→ **Dataset extract**:
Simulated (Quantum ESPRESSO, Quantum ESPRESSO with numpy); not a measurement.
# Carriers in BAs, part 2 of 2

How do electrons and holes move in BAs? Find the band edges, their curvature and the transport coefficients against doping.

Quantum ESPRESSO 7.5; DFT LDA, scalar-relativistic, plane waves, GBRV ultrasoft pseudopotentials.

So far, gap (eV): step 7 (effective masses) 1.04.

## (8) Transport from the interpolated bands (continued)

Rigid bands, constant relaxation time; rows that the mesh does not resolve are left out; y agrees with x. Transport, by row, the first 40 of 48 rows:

→ **Work task**: Every line above from the line with "# Carriers in BAs, part 2 of 2" to the line with "## (8) Transport", both included, must be reproduced exactly, and no other line may appear.

→ **Written response**:
# Carriers in BAs, part 2 of 2

How do electrons and holes move in BAs? Find the band edges, their curvature and the transport coefficients against doping.

Quantum ESPRESSO 7.5; DFT LDA, scalar-relativistic, plane waves, GBRV ultrasoft pseudopotentials.

So far, gap (eV): step 7 (effective masses) 1.04.

## (8) Transport from the interpolated bands (continued)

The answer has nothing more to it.